| DATA RECORDS |
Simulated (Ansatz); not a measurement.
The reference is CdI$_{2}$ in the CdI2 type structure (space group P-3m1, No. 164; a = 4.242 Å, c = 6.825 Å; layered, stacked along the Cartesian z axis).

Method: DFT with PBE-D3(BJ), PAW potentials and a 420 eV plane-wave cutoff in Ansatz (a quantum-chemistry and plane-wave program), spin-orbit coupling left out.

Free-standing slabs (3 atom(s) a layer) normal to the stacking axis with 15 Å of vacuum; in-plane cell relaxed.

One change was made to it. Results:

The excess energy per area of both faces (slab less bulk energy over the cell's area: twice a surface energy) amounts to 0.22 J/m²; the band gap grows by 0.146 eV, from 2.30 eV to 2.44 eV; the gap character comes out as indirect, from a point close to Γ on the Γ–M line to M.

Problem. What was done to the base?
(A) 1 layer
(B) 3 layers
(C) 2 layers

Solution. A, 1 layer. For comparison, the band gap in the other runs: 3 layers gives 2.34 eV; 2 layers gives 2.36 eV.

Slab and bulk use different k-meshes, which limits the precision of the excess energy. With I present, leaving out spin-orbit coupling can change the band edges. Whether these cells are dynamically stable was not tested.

| TASK ITEM |
Set down, exactly as they appear, the lines above from the first one to the line that holds "(A) 1 layer", both included, please, and no others.

| EXERCISE OUTPUT |
Simulated (Ansatz); not a measurement.
The reference is CdI$_{2}$ in the CdI2 type structure (space group P-3m1, No. 164; a = 4.242 Å, c = 6.825 Å; layered, stacked along the Cartesian z axis).

Method: DFT with PBE-D3(BJ), PAW potentials and a 420 eV plane-wave cutoff in Ansatz (a quantum-chemistry and plane-wave program), spin-orbit coupling left out.

Free-standing slabs (3 atom(s) a layer) normal to the stacking axis with 15 Å of vacuum; in-plane cell relaxed.

One change was made to it. Results:

The excess energy per area of both faces (slab less bulk energy over the cell's area: twice a surface energy) amounts to 0.22 J/m²; the band gap grows by 0.146 eV, from 2.30 eV to 2.44 eV; the gap character comes out as indirect, from a point close to Γ on the Γ–M line to M.

Problem. What was done to the base?
(A) 1 layer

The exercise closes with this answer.